DATA SHOWN:
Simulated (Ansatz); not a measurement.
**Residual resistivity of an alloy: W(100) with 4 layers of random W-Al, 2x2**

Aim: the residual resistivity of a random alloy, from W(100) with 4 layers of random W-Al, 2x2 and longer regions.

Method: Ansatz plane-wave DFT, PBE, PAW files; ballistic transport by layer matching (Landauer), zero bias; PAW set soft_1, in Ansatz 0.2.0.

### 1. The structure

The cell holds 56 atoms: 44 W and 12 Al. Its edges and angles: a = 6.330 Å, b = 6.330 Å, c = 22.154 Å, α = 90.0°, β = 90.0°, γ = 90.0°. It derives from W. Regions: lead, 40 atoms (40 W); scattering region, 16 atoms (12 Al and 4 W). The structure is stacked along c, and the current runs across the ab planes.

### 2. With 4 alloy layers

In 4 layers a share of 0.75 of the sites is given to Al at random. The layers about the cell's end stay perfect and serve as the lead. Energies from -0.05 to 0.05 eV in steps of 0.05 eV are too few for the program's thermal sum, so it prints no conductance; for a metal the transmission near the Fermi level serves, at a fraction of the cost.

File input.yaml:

ASSIGNED TASK:
A complete, exact copy of the entries is required.

EXERCISE RESPONSE:
Simulated (Ansatz); not a measurement.
**Residual resistivity of an alloy: W(100) with 4 layers of random W-Al, 2x2**

Aim: the residual resistivity of a random alloy, from W(100) with 4 layers of random W-Al, 2x2 and longer regions.

Method: Ansatz plane-wave DFT, PBE, PAW files; ballistic transport by layer matching (Landauer), zero bias; PAW set soft_1, in Ansatz 0.2.0.

### 1. The structure

The cell holds 56 atoms: 44 W and 12 Al. Its edges and angles: a = 6.330 Å, b = 6.330 Å, c = 22.154 Å, α = 90.0°, β = 90.0°, γ = 90.0°. It derives from W. Regions: lead, 40 atoms (40 W); scattering region, 16 atoms (12 Al and 4 W). The structure is stacked along c, and the current runs across the ab planes.

### 2. With 4 alloy layers

In 4 layers a share of 0.75 of the sites is given to Al at random. The layers about the cell's end stay perfect and serve as the lead. Energies from -0.05 to 0.05 eV in steps of 0.05 eV are too few for the program's thermal sum, so it prints no conductance; for a metal the transmission near the Fermi level serves, at a fraction of the cost.

File input.yaml:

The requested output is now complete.